▶ [Provided information]:
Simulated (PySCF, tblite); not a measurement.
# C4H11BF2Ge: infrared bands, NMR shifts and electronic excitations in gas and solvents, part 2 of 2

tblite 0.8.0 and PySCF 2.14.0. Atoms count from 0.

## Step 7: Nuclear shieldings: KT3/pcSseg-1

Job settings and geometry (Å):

▶ [Assigned task]:
All of the material should appear again, reproduced word for word.

▶ [Answer box]:
Simulated (PySCF, tblite); not a measurement.
# C4H11BF2Ge: infrared bands, NMR shifts and electronic excitations in gas and solvents, part 2 of 2

tblite 0.8.0 and PySCF 2.14.0. Atoms count from 0.

## Step 7: Nuclear shieldings: KT3/pcSseg-1

Job settings and geometry (Å):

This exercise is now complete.